- - - - - - -
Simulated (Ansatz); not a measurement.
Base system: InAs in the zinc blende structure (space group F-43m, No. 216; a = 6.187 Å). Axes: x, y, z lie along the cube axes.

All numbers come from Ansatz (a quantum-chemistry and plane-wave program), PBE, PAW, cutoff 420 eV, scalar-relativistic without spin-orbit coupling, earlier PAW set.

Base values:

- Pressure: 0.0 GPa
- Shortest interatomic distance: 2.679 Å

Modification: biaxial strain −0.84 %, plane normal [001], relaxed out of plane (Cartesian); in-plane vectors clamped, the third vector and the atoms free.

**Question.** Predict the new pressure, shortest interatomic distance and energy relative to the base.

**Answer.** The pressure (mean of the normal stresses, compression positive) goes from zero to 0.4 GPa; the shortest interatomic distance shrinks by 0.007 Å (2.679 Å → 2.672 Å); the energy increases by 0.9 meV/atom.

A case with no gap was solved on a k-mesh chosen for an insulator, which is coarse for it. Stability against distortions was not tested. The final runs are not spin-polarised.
- - - - - - -

# WORK ORDER
From the data above, reproduce word for word the lines running from the line with "- Shortest interatomic distance: 2.679 Å" to the line with "by 0.9 meV/atom.", ends included.

# WRITTEN REPLY
- Shortest interatomic distance: 2.679 Å

Modification: biaxial strain −0.84 %, plane normal [001], relaxed out of plane (Cartesian); in-plane vectors clamped, the third vector and the atoms free.

**Question.** Predict the new pressure, shortest interatomic distance and energy relative to the base.

**Answer.** The pressure (mean of the normal stresses, compression positive) goes from zero to 0.4 GPa; the shortest interatomic distance shrinks by 0.007 Å (2.679 Å → 2.672 Å); the energy increases by 0.9 meV/atom.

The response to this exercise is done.